◆ **Work item**:
All lines from the one containing "VASP | Ansatz |" down to the one containing "shells in valence.", both ends included, are to be given again exactly; omit the rest of the listing below.

** Material provided follows **

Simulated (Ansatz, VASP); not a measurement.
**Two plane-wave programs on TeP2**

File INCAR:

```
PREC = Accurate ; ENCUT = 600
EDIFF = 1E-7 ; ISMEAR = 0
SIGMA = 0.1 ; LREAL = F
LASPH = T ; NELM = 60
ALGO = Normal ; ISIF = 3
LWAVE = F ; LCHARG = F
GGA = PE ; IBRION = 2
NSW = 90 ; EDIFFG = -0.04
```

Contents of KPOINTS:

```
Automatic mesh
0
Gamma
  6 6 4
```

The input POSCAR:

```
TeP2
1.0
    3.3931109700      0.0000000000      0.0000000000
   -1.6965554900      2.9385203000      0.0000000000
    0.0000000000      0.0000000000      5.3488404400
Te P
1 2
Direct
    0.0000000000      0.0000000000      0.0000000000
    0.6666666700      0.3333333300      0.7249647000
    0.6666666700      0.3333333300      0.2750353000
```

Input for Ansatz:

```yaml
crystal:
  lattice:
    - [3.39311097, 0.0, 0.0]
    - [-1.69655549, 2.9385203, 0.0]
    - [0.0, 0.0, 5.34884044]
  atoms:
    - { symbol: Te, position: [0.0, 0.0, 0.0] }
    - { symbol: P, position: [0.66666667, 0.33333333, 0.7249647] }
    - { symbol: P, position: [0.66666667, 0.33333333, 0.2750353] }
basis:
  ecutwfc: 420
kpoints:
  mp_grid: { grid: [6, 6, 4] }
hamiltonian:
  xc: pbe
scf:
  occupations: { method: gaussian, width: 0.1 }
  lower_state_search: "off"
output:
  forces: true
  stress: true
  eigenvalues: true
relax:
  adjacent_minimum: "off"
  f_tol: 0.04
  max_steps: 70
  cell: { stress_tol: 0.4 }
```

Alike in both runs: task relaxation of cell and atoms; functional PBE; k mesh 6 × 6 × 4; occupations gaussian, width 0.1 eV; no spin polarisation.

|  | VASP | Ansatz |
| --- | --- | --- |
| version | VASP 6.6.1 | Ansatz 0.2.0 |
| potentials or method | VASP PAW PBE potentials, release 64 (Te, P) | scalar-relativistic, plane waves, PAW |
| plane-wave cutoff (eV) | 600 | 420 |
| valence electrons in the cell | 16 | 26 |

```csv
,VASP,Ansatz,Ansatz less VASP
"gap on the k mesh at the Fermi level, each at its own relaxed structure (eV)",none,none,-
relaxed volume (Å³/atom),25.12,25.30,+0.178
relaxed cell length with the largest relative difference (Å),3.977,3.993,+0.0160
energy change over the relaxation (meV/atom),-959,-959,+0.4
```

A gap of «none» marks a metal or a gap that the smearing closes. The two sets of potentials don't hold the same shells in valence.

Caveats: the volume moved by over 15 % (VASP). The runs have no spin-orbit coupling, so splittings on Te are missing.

** End of Material provided **

◆ **Answer section**:
|  | VASP | Ansatz |
| --- | --- | --- |
| version | VASP 6.6.1 | Ansatz 0.2.0 |
| potentials or method | VASP PAW PBE potentials, release 64 (Te, P) | scalar-relativistic, plane waves, PAW |
| plane-wave cutoff (eV) | 600 | 420 |
| valence electrons in the cell | 16 | 26 |

```csv
,VASP,Ansatz,Ansatz less VASP
"gap on the k mesh at the Fermi level, each at its own relaxed structure (eV)",none,none,-
relaxed volume (Å³/atom),25.12,25.30,+0.178
relaxed cell length with the largest relative difference (Å),3.977,3.993,+0.0160
energy change over the relaxation (meV/atom),-959,-959,+0.4
```

A gap of «none» marks a metal or a gap that the smearing closes. The two sets of potentials don't hold the same shells in valence.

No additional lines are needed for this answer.